*WORK TASK:* Start the output with the opening line of the listing below and continue, reproducing each line exactly, up to and including the line that contains "The run was".

____________________

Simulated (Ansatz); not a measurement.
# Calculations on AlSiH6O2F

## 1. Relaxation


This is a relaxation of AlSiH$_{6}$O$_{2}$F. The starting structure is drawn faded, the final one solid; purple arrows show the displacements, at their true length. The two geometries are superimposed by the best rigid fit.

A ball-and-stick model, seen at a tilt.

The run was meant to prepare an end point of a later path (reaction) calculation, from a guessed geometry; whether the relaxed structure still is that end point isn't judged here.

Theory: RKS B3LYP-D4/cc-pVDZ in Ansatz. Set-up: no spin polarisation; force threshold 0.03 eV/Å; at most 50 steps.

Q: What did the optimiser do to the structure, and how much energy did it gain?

____________________

*YOUR RESPONSE:*
Simulated (Ansatz); not a measurement.
# Calculations on AlSiH6O2F

## 1. Relaxation


This is a relaxation of AlSiH$_{6}$O$_{2}$F. The starting structure is drawn faded, the final one solid; purple arrows show the displacements, at their true length. The two geometries are superimposed by the best rigid fit.

A ball-and-stick model, seen at a tilt.

The run was meant to prepare an end point of a later path (reaction) calculation, from a guessed geometry; whether the relaxed structure still is that end point isn't judged here.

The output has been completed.